## Assignment
Could you print exactly the lines of the listing below, starting at the line that has "(1) It is a" and ending at the line that has "(2) The pressure", and only those lines?

## Records provided
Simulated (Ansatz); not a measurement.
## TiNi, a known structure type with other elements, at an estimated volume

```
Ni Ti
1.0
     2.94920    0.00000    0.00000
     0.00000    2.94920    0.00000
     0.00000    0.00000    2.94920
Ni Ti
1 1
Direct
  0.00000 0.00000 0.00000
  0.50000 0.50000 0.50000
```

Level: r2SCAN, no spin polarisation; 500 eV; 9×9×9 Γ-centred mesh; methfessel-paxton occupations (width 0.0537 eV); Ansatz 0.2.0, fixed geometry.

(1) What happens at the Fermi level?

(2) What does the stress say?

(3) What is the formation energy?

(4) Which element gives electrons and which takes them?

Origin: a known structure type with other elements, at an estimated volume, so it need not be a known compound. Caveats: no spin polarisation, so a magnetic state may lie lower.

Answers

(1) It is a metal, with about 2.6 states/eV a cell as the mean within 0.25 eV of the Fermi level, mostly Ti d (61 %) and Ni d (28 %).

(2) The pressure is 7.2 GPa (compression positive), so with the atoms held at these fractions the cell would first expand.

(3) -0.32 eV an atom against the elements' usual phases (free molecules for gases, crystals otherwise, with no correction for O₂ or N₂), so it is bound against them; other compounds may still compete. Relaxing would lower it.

## Answer space
(1) It is a metal, with about 2.6 states/eV a cell as the mean within 0.25 eV of the Fermi level, mostly Ti d (61 %) and Ni d (28 %).

(2) The pressure is 7.2 GPa (compression positive), so with the atoms held at these fractions the cell would first expand.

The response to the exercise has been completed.